[Dataset — start]
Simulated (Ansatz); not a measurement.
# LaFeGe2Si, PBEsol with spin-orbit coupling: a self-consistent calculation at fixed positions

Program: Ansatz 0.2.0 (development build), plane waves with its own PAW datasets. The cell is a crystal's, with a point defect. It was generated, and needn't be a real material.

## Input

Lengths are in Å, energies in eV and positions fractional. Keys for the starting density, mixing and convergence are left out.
[Dataset — finish]

Assignment: Output the material in full, exactly as it appears.

Answer space:
Simulated (Ansatz); not a measurement.
# LaFeGe2Si, PBEsol with spin-orbit coupling: a self-consistent calculation at fixed positions

Program: Ansatz 0.2.0 (development build), plane waves with its own PAW datasets. The cell is a crystal's, with a point defect. It was generated, and needn't be a real material.

## Input

Lengths are in Å, energies in eV and positions fractional. Keys for the starting density, mixing and convergence are left out.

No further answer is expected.